Start of Block

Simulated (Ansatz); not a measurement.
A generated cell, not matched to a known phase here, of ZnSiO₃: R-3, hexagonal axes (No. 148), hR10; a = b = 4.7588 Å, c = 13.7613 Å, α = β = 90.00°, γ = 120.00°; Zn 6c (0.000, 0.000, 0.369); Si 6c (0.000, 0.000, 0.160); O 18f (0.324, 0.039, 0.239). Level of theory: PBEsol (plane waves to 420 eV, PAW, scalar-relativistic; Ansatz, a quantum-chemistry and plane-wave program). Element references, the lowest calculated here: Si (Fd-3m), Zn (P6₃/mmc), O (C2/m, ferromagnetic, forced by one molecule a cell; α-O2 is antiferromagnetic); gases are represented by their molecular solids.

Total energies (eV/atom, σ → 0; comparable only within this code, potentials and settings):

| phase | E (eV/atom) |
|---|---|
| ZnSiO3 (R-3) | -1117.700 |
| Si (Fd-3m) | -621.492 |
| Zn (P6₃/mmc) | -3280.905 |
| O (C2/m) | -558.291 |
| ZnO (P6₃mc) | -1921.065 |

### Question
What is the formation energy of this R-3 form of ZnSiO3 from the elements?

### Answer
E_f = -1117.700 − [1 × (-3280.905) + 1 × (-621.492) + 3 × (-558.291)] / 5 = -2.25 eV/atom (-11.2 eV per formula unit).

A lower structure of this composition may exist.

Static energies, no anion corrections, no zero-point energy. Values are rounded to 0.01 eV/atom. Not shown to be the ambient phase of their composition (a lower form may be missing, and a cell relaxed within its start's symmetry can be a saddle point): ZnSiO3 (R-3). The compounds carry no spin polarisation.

End of Block

ACTIVITY:
Please return the lines above exactly, from the first one down to the line with "A lower structure", and stop after that line.

RESPONSE BOX:
Simulated (Ansatz); not a measurement.
A generated cell, not matched to a known phase here, of ZnSiO₃: R-3, hexagonal axes (No. 148), hR10; a = b = 4.7588 Å, c = 13.7613 Å, α = β = 90.00°, γ = 120.00°; Zn 6c (0.000, 0.000, 0.369); Si 6c (0.000, 0.000, 0.160); O 18f (0.324, 0.039, 0.239). Level of theory: PBEsol (plane waves to 420 eV, PAW, scalar-relativistic; Ansatz, a quantum-chemistry and plane-wave program). Element references, the lowest calculated here: Si (Fd-3m), Zn (P6₃/mmc), O (C2/m, ferromagnetic, forced by one molecule a cell; α-O2 is antiferromagnetic); gases are represented by their molecular solids.

Total energies (eV/atom, σ → 0; comparable only within this code, potentials and settings):

| phase | E (eV/atom) |
|---|---|
| ZnSiO3 (R-3) | -1117.700 |
| Si (Fd-3m) | -621.492 |
| Zn (P6₃/mmc) | -3280.905 |
| O (C2/m) | -558.291 |
| ZnO (P6₃mc) | -1921.065 |

### Question
What is the formation energy of this R-3 form of ZnSiO3 from the elements?

### Answer
E_f = -1117.700 − [1 × (-3280.905) + 1 × (-621.492) + 3 × (-558.291)] / 5 = -2.25 eV/atom (-11.2 eV per formula unit).

A lower structure of this composition may exist.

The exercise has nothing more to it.